Begin with the first line of the entries below. Copy each line exactly, stopping after the one that contains "against the mesh**".

┌─ Given entries

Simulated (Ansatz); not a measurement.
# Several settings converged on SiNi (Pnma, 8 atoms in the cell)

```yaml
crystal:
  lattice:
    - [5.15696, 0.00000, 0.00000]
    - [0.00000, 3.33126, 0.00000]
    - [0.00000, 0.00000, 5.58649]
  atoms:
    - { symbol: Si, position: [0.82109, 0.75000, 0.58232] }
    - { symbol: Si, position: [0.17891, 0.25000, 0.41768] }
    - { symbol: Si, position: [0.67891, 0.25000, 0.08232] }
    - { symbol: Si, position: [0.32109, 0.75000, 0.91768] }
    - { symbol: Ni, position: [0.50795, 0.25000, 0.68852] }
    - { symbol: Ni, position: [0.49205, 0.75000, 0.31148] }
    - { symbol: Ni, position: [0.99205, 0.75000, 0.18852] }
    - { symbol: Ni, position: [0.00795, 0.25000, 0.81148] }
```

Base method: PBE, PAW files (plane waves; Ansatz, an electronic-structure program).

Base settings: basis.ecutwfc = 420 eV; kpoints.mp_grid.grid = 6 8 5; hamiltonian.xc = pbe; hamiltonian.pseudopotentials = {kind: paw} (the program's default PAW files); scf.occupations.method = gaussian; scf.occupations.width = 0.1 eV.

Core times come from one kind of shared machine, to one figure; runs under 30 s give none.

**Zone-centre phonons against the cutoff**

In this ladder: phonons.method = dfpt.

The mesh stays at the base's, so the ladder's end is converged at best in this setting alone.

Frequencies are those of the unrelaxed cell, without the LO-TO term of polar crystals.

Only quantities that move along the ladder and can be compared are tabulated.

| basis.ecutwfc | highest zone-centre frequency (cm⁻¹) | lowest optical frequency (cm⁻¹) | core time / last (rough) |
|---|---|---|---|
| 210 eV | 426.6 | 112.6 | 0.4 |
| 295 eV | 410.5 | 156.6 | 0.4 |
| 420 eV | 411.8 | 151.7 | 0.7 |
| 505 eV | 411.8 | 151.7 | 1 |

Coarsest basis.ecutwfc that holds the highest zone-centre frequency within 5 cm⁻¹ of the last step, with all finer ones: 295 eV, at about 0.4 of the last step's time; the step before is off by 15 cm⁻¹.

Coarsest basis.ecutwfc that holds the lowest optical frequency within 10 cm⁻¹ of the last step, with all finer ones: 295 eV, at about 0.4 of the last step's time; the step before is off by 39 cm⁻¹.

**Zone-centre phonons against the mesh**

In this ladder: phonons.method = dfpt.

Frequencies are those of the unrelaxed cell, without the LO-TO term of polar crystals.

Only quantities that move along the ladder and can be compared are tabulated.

└─

- [Exercise output]
Simulated (Ansatz); not a measurement.
# Several settings converged on SiNi (Pnma, 8 atoms in the cell)

```yaml
crystal:
  lattice:
    - [5.15696, 0.00000, 0.00000]
    - [0.00000, 3.33126, 0.00000]
    - [0.00000, 0.00000, 5.58649]
  atoms:
    - { symbol: Si, position: [0.82109, 0.75000, 0.58232] }
    - { symbol: Si, position: [0.17891, 0.25000, 0.41768] }
    - { symbol: Si, position: [0.67891, 0.25000, 0.08232] }
    - { symbol: Si, position: [0.32109, 0.75000, 0.91768] }
    - { symbol: Ni, position: [0.50795, 0.25000, 0.68852] }
    - { symbol: Ni, position: [0.49205, 0.75000, 0.31148] }
    - { symbol: Ni, position: [0.99205, 0.75000, 0.18852] }
    - { symbol: Ni, position: [0.00795, 0.25000, 0.81148] }
```

Base method: PBE, PAW files (plane waves; Ansatz, an electronic-structure program).

Base settings: basis.ecutwfc = 420 eV; kpoints.mp_grid.grid = 6 8 5; hamiltonian.xc = pbe; hamiltonian.pseudopotentials = {kind: paw} (the program's default PAW files); scf.occupations.method = gaussian; scf.occupations.width = 0.1 eV.

Core times come from one kind of shared machine, to one figure; runs under 30 s give none.

**Zone-centre phonons against the cutoff**

In this ladder: phonons.method = dfpt.

The mesh stays at the base's, so the ladder's end is converged at best in this setting alone.

Frequencies are those of the unrelaxed cell, without the LO-TO term of polar crystals.

Only quantities that move along the ladder and can be compared are tabulated.

| basis.ecutwfc | highest zone-centre frequency (cm⁻¹) | lowest optical frequency (cm⁻¹) | core time / last (rough) |
|---|---|---|---|
| 210 eV | 426.6 | 112.6 | 0.4 |
| 295 eV | 410.5 | 156.6 | 0.4 |
| 420 eV | 411.8 | 151.7 | 0.7 |
| 505 eV | 411.8 | 151.7 | 1 |

Coarsest basis.ecutwfc that holds the highest zone-centre frequency within 5 cm⁻¹ of the last step, with all finer ones: 295 eV, at about 0.4 of the last step's time; the step before is off by 15 cm⁻¹.

Coarsest basis.ecutwfc that holds the lowest optical frequency within 10 cm⁻¹ of the last step, with all finer ones: 295 eV, at about 0.4 of the last step's time; the step before is off by 39 cm⁻¹.

**Zone-centre phonons against the mesh**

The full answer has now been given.